WORK INSTRUCTION: Each of the entries should be output exactly, with nothing left out.

DATA FOR REVIEW section start
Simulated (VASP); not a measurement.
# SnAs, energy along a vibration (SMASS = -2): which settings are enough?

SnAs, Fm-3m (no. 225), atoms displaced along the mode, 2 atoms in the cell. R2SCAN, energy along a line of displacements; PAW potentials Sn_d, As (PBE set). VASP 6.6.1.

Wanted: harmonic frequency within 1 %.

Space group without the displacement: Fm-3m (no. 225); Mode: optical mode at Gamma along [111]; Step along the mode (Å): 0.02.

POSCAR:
DATA FOR REVIEW section end

TASK SOLUTION:
Simulated (VASP); not a measurement.
# SnAs, energy along a vibration (SMASS = -2): which settings are enough?

SnAs, Fm-3m (no. 225), atoms displaced along the mode, 2 atoms in the cell. R2SCAN, energy along a line of displacements; PAW potentials Sn_d, As (PBE set). VASP 6.6.1.

Wanted: harmonic frequency within 1 %.

Space group without the displacement: Fm-3m (no. 225); Mode: optical mode at Gamma along [111]; Step along the mode (Å): 0.02.

POSCAR:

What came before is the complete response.